▶ [ASSIGNED TASK] Each record should appear again in the response exactly as it does in the original.

▶ [GIVEN DATA]
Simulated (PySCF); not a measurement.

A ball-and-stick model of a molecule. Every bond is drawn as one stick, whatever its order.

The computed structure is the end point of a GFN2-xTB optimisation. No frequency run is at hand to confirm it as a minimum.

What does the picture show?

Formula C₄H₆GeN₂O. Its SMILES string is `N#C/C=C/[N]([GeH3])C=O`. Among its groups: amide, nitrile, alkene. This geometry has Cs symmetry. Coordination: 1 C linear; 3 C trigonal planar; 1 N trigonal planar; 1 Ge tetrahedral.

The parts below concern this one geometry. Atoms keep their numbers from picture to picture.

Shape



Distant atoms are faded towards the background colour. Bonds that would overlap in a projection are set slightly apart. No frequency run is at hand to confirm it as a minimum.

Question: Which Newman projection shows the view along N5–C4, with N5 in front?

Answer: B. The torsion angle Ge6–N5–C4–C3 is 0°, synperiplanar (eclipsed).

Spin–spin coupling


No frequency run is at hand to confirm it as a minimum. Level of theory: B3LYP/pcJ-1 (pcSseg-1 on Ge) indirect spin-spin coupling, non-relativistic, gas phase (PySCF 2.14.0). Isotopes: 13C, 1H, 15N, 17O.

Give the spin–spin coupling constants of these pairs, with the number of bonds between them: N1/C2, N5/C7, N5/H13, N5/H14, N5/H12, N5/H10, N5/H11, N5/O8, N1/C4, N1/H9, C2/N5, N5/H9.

▶ [SOLUTION]
Simulated (PySCF); not a measurement.

A ball-and-stick model of a molecule. Every bond is drawn as one stick, whatever its order.

The computed structure is the end point of a GFN2-xTB optimisation. No frequency run is at hand to confirm it as a minimum.

What does the picture show?

Formula C₄H₆GeN₂O. Its SMILES string is `N#C/C=C/[N]([GeH3])C=O`. Among its groups: amide, nitrile, alkene. This geometry has Cs symmetry. Coordination: 1 C linear; 3 C trigonal planar; 1 N trigonal planar; 1 Ge tetrahedral.

The parts below concern this one geometry. Atoms keep their numbers from picture to picture.

Shape



Distant atoms are faded towards the background colour. Bonds that would overlap in a projection are set slightly apart. No frequency run is at hand to confirm it as a minimum.

Question: Which Newman projection shows the view along N5–C4, with N5 in front?

Answer: B. The torsion angle Ge6–N5–C4–C3 is 0°, synperiplanar (eclipsed).

Spin–spin coupling


No frequency run is at hand to confirm it as a minimum. Level of theory: B3LYP/pcJ-1 (pcSseg-1 on Ge) indirect spin-spin coupling, non-relativistic, gas phase (PySCF 2.14.0). Isotopes: 13C, 1H, 15N, 17O.

Give the spin–spin coupling constants of these pairs, with the number of bonds between them: N1/C2, N5/C7, N5/H13, N5/H14, N5/H12, N5/H10, N5/H11, N5/O8, N1/C4, N1/H9, C2/N5, N5/H9.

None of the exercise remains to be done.